Starting at the first line of the entries below, output every line exactly, up to and including the line with "Predict the final total energy.".

* Data for review

* * * * *

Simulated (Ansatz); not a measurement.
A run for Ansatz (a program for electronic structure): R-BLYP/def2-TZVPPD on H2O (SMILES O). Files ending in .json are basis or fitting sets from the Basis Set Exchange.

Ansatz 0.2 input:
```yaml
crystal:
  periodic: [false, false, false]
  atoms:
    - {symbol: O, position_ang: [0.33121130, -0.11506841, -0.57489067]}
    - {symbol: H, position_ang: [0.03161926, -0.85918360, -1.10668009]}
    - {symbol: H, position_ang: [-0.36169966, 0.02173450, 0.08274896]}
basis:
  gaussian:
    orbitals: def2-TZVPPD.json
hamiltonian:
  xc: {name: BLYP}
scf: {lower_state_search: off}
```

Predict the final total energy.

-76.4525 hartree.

* * * * *

* Your response
Simulated (Ansatz); not a measurement.
A run for Ansatz (a program for electronic structure): R-BLYP/def2-TZVPPD on H2O (SMILES O). Files ending in .json are basis or fitting sets from the Basis Set Exchange.

Ansatz 0.2 input:
```yaml
crystal:
  periodic: [false, false, false]
  atoms:
    - {symbol: O, position_ang: [0.33121130, -0.11506841, -0.57489067]}
    - {symbol: H, position_ang: [0.03161926, -0.85918360, -1.10668009]}
    - {symbol: H, position_ang: [-0.36169966, 0.02173450, 0.08274896]}
basis:
  gaussian:
    orbitals: def2-TZVPPD.json
hamiltonian:
  xc: {name: BLYP}
scf: {lower_state_search: off}
```

Predict the final total energy.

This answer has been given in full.